I'd like an exact copy of every line from the start of the entries below through the line containing "16.4 | 3.96 |", please.

*** Opening of GIVEN ENTRIES ***

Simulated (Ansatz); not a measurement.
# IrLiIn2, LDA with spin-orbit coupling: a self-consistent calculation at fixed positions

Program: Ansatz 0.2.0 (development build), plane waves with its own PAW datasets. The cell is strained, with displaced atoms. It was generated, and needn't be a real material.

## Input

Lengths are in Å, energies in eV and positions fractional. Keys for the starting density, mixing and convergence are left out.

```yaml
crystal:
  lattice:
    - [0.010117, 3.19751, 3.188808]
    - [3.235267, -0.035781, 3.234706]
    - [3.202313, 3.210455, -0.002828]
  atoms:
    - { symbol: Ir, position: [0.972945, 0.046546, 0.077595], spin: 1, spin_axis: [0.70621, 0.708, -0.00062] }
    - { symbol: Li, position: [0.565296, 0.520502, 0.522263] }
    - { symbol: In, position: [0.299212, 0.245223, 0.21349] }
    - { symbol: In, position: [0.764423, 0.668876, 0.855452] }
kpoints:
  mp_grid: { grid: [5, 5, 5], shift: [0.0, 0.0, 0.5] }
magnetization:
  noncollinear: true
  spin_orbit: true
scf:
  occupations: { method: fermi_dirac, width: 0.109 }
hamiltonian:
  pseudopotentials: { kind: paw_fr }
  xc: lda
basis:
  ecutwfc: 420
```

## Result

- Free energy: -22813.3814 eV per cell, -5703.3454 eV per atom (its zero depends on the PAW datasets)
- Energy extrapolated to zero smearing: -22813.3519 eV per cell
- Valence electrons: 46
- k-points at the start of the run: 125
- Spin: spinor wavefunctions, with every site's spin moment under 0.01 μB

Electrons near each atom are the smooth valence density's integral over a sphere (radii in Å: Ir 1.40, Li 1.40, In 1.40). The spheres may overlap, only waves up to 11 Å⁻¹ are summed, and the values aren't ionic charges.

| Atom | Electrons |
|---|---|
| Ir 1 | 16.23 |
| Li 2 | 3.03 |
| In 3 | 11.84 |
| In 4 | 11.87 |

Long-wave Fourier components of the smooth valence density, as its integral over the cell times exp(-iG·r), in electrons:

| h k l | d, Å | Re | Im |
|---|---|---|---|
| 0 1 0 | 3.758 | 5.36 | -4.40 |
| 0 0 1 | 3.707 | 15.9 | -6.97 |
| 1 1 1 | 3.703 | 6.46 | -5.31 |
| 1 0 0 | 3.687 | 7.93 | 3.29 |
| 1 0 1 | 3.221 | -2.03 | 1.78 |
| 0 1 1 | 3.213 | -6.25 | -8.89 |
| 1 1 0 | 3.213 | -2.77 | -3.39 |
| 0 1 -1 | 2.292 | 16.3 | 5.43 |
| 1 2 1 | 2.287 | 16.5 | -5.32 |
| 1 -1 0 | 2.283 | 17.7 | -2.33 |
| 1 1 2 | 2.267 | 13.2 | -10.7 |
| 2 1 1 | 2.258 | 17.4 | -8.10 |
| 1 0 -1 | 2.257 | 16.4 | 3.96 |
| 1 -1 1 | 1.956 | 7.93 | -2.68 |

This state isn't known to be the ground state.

*** Close of GIVEN ENTRIES ***

WRITTEN REPLY -
Simulated (Ansatz); not a measurement.
# IrLiIn2, LDA with spin-orbit coupling: a self-consistent calculation at fixed positions

Program: Ansatz 0.2.0 (development build), plane waves with its own PAW datasets. The cell is strained, with displaced atoms. It was generated, and needn't be a real material.

## Input

Lengths are in Å, energies in eV and positions fractional. Keys for the starting density, mixing and convergence are left out.

```yaml
crystal:
  lattice:
    - [0.010117, 3.19751, 3.188808]
    - [3.235267, -0.035781, 3.234706]
    - [3.202313, 3.210455, -0.002828]
  atoms:
    - { symbol: Ir, position: [0.972945, 0.046546, 0.077595], spin: 1, spin_axis: [0.70621, 0.708, -0.00062] }
    - { symbol: Li, position: [0.565296, 0.520502, 0.522263] }
    - { symbol: In, position: [0.299212, 0.245223, 0.21349] }
    - { symbol: In, position: [0.764423, 0.668876, 0.855452] }
kpoints:
  mp_grid: { grid: [5, 5, 5], shift: [0.0, 0.0, 0.5] }
magnetization:
  noncollinear: true
  spin_orbit: true
scf:
  occupations: { method: fermi_dirac, width: 0.109 }
hamiltonian:
  pseudopotentials: { kind: paw_fr }
  xc: lda
basis:
  ecutwfc: 420
```

## Result

- Free energy: -22813.3814 eV per cell, -5703.3454 eV per atom (its zero depends on the PAW datasets)
- Energy extrapolated to zero smearing: -22813.3519 eV per cell
- Valence electrons: 46
- k-points at the start of the run: 125
- Spin: spinor wavefunctions, with every site's spin moment under 0.01 μB

Electrons near each atom are the smooth valence density's integral over a sphere (radii in Å: Ir 1.40, Li 1.40, In 1.40). The spheres may overlap, only waves up to 11 Å⁻¹ are summed, and the values aren't ionic charges.

| Atom | Electrons |
|---|---|
| Ir 1 | 16.23 |
| Li 2 | 3.03 |
| In 3 | 11.84 |
| In 4 | 11.87 |

Long-wave Fourier components of the smooth valence density, as its integral over the cell times exp(-iG·r), in electrons:

| h k l | d, Å | Re | Im |
|---|---|---|---|
| 0 1 0 | 3.758 | 5.36 | -4.40 |
| 0 0 1 | 3.707 | 15.9 | -6.97 |
| 1 1 1 | 3.703 | 6.46 | -5.31 |
| 1 0 0 | 3.687 | 7.93 | 3.29 |
| 1 0 1 | 3.221 | -2.03 | 1.78 |
| 0 1 1 | 3.213 | -6.25 | -8.89 |
| 1 1 0 | 3.213 | -2.77 | -3.39 |
| 0 1 -1 | 2.292 | 16.3 | 5.43 |
| 1 2 1 | 2.287 | 16.5 | -5.32 |
| 1 -1 0 | 2.283 | 17.7 | -2.33 |
| 1 1 2 | 2.267 | 13.2 | -10.7 |
| 2 1 1 | 2.258 | 17.4 | -8.10 |
| 1 0 -1 | 2.257 | 16.4 | 3.96 |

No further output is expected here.